§ **ASSIGNMENT**
Starting with the line that contains "inputs for K2Pb3C3O9F2**" and stopping after the line that contains "One atom of each set is listed.", copy the entries below exactly. Include nothing else.

◇ ◇ ◇ ◇ ◇
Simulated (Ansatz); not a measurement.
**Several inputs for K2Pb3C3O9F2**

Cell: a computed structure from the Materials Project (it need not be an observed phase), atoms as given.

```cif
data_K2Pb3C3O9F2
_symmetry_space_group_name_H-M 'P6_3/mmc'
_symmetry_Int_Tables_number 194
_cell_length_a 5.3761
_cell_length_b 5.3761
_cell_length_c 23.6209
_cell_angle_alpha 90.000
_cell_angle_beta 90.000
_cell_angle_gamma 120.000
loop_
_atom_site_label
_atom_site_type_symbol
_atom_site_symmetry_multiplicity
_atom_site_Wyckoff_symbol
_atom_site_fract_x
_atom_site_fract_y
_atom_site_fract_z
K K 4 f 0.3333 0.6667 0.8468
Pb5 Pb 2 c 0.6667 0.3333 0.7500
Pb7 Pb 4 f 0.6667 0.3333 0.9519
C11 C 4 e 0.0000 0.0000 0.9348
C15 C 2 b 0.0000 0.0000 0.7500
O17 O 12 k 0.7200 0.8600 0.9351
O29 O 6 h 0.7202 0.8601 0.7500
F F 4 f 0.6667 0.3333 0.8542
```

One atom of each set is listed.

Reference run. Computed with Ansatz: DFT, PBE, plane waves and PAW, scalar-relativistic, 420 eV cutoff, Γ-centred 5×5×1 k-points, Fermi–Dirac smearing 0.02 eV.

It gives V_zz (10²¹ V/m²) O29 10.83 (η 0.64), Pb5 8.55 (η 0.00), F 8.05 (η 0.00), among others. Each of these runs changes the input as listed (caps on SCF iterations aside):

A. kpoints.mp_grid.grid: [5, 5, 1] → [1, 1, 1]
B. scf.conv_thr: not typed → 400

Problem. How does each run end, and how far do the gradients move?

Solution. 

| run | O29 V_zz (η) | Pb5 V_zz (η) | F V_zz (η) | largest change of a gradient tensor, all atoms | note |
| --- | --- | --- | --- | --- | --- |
◇ ◇ ◇ ◇ ◇

§ **EXERCISE RESPONSE**
**Several inputs for K2Pb3C3O9F2**

Cell: a computed structure from the Materials Project (it need not be an observed phase), atoms as given.

```cif
data_K2Pb3C3O9F2
_symmetry_space_group_name_H-M 'P6_3/mmc'
_symmetry_Int_Tables_number 194
_cell_length_a 5.3761
_cell_length_b 5.3761
_cell_length_c 23.6209
_cell_angle_alpha 90.000
_cell_angle_beta 90.000
_cell_angle_gamma 120.000
loop_
_atom_site_label
_atom_site_type_symbol
_atom_site_symmetry_multiplicity
_atom_site_Wyckoff_symbol
_atom_site_fract_x
_atom_site_fract_y
_atom_site_fract_z
K K 4 f 0.3333 0.6667 0.8468
Pb5 Pb 2 c 0.6667 0.3333 0.7500
Pb7 Pb 4 f 0.6667 0.3333 0.9519
C11 C 4 e 0.0000 0.0000 0.9348
C15 C 2 b 0.0000 0.0000 0.7500
O17 O 12 k 0.7200 0.8600 0.9351
O29 O 6 h 0.7202 0.8601 0.7500
F F 4 f 0.6667 0.3333 0.8542
```

One atom of each set is listed.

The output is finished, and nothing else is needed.